**Requirement:**
Within the records below, reproduce without change the lines from the line that has "## GaNi3 (Pm-3m): majority" through the line that has "Geometry: a structure", and only those.

-- Records shown follows --

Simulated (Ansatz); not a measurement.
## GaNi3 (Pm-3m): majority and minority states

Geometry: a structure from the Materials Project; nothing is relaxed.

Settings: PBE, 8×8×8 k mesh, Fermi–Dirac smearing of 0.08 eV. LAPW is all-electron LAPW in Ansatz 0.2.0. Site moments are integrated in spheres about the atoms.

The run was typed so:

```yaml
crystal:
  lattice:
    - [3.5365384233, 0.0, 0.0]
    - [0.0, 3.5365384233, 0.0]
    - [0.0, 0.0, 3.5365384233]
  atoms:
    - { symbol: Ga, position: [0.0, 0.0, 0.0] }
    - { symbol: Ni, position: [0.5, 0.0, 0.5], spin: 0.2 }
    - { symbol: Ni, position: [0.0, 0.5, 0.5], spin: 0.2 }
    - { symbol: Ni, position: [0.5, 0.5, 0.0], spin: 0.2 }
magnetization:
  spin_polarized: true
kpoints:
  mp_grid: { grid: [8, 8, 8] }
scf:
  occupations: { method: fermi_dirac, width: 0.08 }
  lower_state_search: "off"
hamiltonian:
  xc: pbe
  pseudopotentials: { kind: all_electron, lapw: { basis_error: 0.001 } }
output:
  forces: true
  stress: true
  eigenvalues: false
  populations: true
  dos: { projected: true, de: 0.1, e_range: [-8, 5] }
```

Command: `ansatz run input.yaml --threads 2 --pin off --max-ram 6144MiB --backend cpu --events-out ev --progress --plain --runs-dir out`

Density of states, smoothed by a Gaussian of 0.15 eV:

-- Records shown concluded --

**Exercise output:**
## GaNi3 (Pm-3m): majority and minority states

Geometry: a structure from the Materials Project; nothing is relaxed.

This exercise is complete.